== INFORMATION SUPPLIED ==
- - -

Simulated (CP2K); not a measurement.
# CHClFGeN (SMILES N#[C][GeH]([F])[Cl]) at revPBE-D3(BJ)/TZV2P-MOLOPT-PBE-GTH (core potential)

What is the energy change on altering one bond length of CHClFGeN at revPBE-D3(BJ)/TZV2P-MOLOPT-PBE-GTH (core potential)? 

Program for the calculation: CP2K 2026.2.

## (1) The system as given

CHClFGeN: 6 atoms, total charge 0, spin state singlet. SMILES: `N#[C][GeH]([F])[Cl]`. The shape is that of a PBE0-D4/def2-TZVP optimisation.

- - -

== WORK ITEM ==
Of the entries above, transcribe exactly those lines that fall between the line containing "Program for the calculation: CP2K 2026.2." and the line containing "## (1) The system as given", together with those two lines.

== EXERCISE OUTPUT ==
Program for the calculation: CP2K 2026.2.

## (1) The system as given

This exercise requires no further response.